[Start of Attachment]

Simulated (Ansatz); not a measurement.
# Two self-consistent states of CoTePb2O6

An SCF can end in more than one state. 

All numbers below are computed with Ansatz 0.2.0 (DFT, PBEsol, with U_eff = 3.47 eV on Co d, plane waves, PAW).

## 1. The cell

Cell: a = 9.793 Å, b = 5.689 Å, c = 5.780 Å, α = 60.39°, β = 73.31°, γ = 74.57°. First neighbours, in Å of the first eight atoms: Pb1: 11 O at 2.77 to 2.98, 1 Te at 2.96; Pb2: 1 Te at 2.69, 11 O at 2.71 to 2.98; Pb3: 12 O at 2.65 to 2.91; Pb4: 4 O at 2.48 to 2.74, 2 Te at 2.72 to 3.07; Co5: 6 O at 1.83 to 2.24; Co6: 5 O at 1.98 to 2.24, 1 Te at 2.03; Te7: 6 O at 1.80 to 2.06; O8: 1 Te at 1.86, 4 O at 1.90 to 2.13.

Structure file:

[End of Attachment]

ACTION ITEM: Each line in the listing above from the one containing "## 1. The cell" through the one containing "Cell: a = 9.793" should be repeated exactly, and no other line.

EXERCISE SOLUTION:
## 1. The cell

Cell: a = 9.793 Å, b = 5.689 Å, c = 5.780 Å, α = 60.39°, β = 73.31°, γ = 74.57°. First neighbours, in Å of the first eight atoms: Pb1: 11 O at 2.77 to 2.98, 1 Te at 2.96; Pb2: 1 Te at 2.69, 11 O at 2.71 to 2.98; Pb3: 12 O at 2.65 to 2.91; Pb4: 4 O at 2.48 to 2.74, 2 Te at 2.72 to 3.07; Co5: 6 O at 1.83 to 2.24; Co6: 5 O at 1.98 to 2.24, 1 Te at 2.03; Te7: 6 O at 1.80 to 2.06; O8: 1 Te at 1.86, 4 O at 1.90 to 2.13.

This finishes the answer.